» BRIEF
Every entry, from the first to the last, should be written out exactly.

====

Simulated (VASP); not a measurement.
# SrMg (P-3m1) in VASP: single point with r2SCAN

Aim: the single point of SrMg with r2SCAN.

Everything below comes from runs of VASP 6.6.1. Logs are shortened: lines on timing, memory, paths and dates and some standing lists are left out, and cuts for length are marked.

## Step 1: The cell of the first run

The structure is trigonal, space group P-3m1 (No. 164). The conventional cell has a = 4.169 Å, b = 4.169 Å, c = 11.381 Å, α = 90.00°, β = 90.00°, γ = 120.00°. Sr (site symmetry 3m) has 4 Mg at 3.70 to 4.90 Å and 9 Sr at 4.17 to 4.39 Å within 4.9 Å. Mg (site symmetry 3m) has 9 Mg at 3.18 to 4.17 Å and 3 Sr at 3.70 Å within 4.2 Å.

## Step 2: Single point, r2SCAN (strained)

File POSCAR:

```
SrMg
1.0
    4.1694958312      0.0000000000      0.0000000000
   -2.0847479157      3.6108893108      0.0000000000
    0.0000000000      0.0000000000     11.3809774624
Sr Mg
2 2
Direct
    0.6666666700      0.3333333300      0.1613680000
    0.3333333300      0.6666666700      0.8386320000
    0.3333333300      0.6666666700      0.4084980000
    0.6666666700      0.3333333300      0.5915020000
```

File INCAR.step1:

====

» SOLUTION
Simulated (VASP); not a measurement.
# SrMg (P-3m1) in VASP: single point with r2SCAN

Aim: the single point of SrMg with r2SCAN.

Everything below comes from runs of VASP 6.6.1. Logs are shortened: lines on timing, memory, paths and dates and some standing lists are left out, and cuts for length are marked.

## Step 1: The cell of the first run

The structure is trigonal, space group P-3m1 (No. 164). The conventional cell has a = 4.169 Å, b = 4.169 Å, c = 11.381 Å, α = 90.00°, β = 90.00°, γ = 120.00°. Sr (site symmetry 3m) has 4 Mg at 3.70 to 4.90 Å and 9 Sr at 4.17 to 4.39 Å within 4.9 Å. Mg (site symmetry 3m) has 9 Mg at 3.18 to 4.17 Å and 3 Sr at 3.70 Å within 4.2 Å.

## Step 2: Single point, r2SCAN (strained)

File POSCAR:

```
SrMg
1.0
    4.1694958312      0.0000000000      0.0000000000
   -2.0847479157      3.6108893108      0.0000000000
    0.0000000000      0.0000000000     11.3809774624
Sr Mg
2 2
Direct
    0.6666666700      0.3333333300      0.1613680000
    0.3333333300      0.6666666700      0.8386320000
    0.3333333300      0.6666666700      0.4084980000
    0.6666666700      0.3333333300      0.5915020000
```

File INCAR.step1:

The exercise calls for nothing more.